Work request:
Using the records below, write out again exactly the lines that begin at the line containing "Starting geometry of" and end at the line containing "Q: Is this structure", and no other lines.

==============================

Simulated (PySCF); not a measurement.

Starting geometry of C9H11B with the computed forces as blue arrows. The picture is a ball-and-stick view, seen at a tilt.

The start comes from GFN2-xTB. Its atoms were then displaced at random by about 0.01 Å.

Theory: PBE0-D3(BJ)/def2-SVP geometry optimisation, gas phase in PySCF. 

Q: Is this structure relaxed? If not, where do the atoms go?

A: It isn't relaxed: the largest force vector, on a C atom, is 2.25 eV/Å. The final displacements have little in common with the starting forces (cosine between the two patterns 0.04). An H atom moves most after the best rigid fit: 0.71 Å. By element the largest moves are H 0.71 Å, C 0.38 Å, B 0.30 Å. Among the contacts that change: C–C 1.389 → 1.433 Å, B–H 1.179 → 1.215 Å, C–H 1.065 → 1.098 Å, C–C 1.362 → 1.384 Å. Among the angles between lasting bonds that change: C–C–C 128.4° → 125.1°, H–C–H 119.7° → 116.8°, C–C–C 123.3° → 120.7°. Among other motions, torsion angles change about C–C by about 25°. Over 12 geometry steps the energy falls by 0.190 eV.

==============================

Written answer:
Starting geometry of C9H11B with the computed forces as blue arrows. The picture is a ball-and-stick view, seen at a tilt.

The start comes from GFN2-xTB. Its atoms were then displaced at random by about 0.01 Å.

Theory: PBE0-D3(BJ)/def2-SVP geometry optimisation, gas phase in PySCF. 

Q: Is this structure relaxed? If not, where do the atoms go?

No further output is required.